Work request: Below are records; reproduce exactly the lines from the first through the one containing "Relax the structure**".

Data excerpts:
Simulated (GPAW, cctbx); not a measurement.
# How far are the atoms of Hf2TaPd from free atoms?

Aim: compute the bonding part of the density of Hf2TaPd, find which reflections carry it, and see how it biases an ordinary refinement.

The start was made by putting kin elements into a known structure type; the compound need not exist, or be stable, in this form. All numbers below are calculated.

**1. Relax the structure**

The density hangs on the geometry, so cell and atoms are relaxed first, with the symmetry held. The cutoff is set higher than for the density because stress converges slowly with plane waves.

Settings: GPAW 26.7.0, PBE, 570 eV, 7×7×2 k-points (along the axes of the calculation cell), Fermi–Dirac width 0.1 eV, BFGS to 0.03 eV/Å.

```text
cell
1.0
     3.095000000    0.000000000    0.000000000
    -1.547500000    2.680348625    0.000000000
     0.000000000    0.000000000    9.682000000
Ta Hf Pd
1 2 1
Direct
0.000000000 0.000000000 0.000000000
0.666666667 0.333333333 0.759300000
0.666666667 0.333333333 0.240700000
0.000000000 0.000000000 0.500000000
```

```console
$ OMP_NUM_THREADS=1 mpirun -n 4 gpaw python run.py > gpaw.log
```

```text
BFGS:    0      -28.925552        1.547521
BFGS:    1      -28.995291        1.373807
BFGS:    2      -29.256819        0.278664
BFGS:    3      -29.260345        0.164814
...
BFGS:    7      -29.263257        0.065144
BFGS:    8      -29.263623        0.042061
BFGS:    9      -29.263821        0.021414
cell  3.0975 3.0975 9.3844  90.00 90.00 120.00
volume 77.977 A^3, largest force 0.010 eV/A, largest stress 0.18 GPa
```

Task response:
Simulated (GPAW, cctbx); not a measurement.
# How far are the atoms of Hf2TaPd from free atoms?

Aim: compute the bonding part of the density of Hf2TaPd, find which reflections carry it, and see how it biases an ordinary refinement.

The start was made by putting kin elements into a known structure type; the compound need not exist, or be stable, in this form. All numbers below are calculated.

**1. Relax the structure**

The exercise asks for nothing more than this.